# Requirement:
In the records that follow, the lines from the one containing "(eV/Å) | 0.126 |" to the one containing "Q: Which values does Ansatz return?", inclusive, are to be given again exactly.

-------- Dataset content
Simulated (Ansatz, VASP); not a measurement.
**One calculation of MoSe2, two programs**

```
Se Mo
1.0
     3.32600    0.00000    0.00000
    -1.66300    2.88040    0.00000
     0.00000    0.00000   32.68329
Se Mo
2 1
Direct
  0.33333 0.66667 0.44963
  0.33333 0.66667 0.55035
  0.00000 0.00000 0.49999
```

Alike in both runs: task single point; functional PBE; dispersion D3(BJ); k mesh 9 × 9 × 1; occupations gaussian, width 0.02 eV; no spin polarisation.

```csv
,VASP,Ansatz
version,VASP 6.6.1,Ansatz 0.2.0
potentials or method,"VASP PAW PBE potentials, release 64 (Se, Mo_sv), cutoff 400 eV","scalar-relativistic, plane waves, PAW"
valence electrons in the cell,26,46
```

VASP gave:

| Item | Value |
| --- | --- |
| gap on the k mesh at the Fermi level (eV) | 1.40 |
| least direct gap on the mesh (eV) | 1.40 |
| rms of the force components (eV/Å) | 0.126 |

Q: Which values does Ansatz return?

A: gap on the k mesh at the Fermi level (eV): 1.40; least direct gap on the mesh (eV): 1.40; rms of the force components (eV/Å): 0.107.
----------------

# Task answer:
| rms of the force components (eV/Å) | 0.126 |

Q: Which values does Ansatz return?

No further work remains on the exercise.